- Required action -
Would you print every entry exactly as it appears?

** Information follows **

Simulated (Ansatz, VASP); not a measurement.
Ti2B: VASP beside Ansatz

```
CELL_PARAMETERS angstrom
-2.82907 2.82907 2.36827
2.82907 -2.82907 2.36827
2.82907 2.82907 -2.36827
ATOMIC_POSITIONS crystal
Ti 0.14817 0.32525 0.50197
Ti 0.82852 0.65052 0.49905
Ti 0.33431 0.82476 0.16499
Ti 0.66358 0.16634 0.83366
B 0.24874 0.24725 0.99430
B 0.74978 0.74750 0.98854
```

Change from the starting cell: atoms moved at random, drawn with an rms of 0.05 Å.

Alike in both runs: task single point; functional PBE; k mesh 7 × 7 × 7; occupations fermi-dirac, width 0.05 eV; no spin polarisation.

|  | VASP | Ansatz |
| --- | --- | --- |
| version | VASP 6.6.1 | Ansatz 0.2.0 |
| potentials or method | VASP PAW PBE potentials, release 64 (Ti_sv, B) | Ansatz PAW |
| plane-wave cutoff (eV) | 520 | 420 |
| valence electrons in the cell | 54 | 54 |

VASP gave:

** End of Information **

- Worked solution -
Simulated (Ansatz, VASP); not a measurement.
Ti2B: VASP beside Ansatz

```
CELL_PARAMETERS angstrom
-2.82907 2.82907 2.36827
2.82907 -2.82907 2.36827
2.82907 2.82907 -2.36827
ATOMIC_POSITIONS crystal
Ti 0.14817 0.32525 0.50197
Ti 0.82852 0.65052 0.49905
Ti 0.33431 0.82476 0.16499
Ti 0.66358 0.16634 0.83366
B 0.24874 0.24725 0.99430
B 0.74978 0.74750 0.98854
```

Change from the starting cell: atoms moved at random, drawn with an rms of 0.05 Å.

Alike in both runs: task single point; functional PBE; k mesh 7 × 7 × 7; occupations fermi-dirac, width 0.05 eV; no spin polarisation.

|  | VASP | Ansatz |
| --- | --- | --- |
| version | VASP 6.6.1 | Ansatz 0.2.0 |
| potentials or method | VASP PAW PBE potentials, release 64 (Ti_sv, B) | Ansatz PAW |
| plane-wave cutoff (eV) | 520 | 420 |
| valence electrons in the cell | 54 | 54 |

VASP gave:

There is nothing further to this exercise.